WORK ITEM — The line containing "Task: Estimate the wall time of this run." marks the end: output every line of the data up to it, and that line too, exactly as written.

SUPPLIED DATA —
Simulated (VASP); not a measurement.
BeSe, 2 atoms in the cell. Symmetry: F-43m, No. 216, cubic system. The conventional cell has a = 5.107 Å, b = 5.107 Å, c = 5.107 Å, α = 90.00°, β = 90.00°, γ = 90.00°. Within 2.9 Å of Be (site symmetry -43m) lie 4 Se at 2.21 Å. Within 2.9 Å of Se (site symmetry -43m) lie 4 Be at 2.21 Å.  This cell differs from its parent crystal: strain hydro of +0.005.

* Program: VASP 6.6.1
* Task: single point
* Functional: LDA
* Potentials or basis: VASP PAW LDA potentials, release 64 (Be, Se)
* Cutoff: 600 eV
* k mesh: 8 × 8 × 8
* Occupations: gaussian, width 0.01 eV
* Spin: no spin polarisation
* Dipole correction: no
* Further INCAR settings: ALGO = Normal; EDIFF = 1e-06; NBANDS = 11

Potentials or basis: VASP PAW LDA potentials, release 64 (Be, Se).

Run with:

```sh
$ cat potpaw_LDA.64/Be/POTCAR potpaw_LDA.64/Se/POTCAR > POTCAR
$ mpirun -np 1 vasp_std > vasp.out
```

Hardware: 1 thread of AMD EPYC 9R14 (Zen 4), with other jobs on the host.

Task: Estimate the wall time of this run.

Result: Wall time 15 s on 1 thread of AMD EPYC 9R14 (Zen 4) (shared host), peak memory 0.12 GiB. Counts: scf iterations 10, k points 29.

EXERCISE RESPONSE —
Simulated (VASP); not a measurement.
BeSe, 2 atoms in the cell. Symmetry: F-43m, No. 216, cubic system. The conventional cell has a = 5.107 Å, b = 5.107 Å, c = 5.107 Å, α = 90.00°, β = 90.00°, γ = 90.00°. Within 2.9 Å of Be (site symmetry -43m) lie 4 Se at 2.21 Å. Within 2.9 Å of Se (site symmetry -43m) lie 4 Be at 2.21 Å.  This cell differs from its parent crystal: strain hydro of +0.005.

* Program: VASP 6.6.1
* Task: single point
* Functional: LDA
* Potentials or basis: VASP PAW LDA potentials, release 64 (Be, Se)
* Cutoff: 600 eV
* k mesh: 8 × 8 × 8
* Occupations: gaussian, width 0.01 eV
* Spin: no spin polarisation
* Dipole correction: no
* Further INCAR settings: ALGO = Normal; EDIFF = 1e-06; NBANDS = 11

Potentials or basis: VASP PAW LDA potentials, release 64 (Be, Se).

Run with:

```sh
$ cat potpaw_LDA.64/Be/POTCAR potpaw_LDA.64/Se/POTCAR > POTCAR
$ mpirun -np 1 vasp_std > vasp.out
```

Hardware: 1 thread of AMD EPYC 9R14 (Zen 4), with other jobs on the host.

Task: Estimate the wall time of this run.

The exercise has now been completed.